# Action item
Can you transcribe every record below exactly as it appears?

Extracted records below:

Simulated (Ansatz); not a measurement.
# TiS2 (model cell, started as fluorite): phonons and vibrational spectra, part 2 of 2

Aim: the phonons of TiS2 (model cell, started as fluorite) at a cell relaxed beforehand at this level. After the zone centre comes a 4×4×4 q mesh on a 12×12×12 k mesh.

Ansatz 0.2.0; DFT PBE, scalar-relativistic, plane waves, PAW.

End of Extracted records.

# Solution
Simulated (Ansatz); not a measurement.
# TiS2 (model cell, started as fluorite): phonons and vibrational spectra, part 2 of 2

Aim: the phonons of TiS2 (model cell, started as fluorite) at a cell relaxed beforehand at this level. After the zone centre comes a 4×4×4 q mesh on a 12×12×12 k mesh.

Ansatz 0.2.0; DFT PBE, scalar-relativistic, plane waves, PAW.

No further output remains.